■ WORK REQUEST: Every line of the material must be written out again unchanged.

■ INFORMATION SHOWN:
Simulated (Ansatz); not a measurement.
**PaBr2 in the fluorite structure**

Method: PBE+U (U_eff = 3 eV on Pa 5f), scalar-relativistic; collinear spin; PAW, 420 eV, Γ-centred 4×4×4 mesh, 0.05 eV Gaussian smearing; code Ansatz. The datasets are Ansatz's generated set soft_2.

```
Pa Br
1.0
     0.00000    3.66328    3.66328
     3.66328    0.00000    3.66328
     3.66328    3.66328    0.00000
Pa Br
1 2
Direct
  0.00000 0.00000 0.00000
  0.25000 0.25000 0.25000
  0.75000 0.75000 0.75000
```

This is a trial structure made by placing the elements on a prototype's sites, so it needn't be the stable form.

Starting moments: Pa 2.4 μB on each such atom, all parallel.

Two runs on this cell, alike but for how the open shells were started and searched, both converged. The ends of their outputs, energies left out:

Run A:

■ EXERCISE RESULT:
Simulated (Ansatz); not a measurement.
**PaBr2 in the fluorite structure**

Method: PBE+U (U_eff = 3 eV on Pa 5f), scalar-relativistic; collinear spin; PAW, 420 eV, Γ-centred 4×4×4 mesh, 0.05 eV Gaussian smearing; code Ansatz. The datasets are Ansatz's generated set soft_2.

```
Pa Br
1.0
     0.00000    3.66328    3.66328
     3.66328    0.00000    3.66328
     3.66328    3.66328    0.00000
Pa Br
1 2
Direct
  0.00000 0.00000 0.00000
  0.25000 0.25000 0.25000
  0.75000 0.75000 0.75000
```

This is a trial structure made by placing the elements on a prototype's sites, so it needn't be the stable form.

Starting moments: Pa 2.4 μB on each such atom, all parallel.

Two runs on this cell, alike but for how the open shells were started and searched, both converged. The ends of their outputs, energies left out:

Run A:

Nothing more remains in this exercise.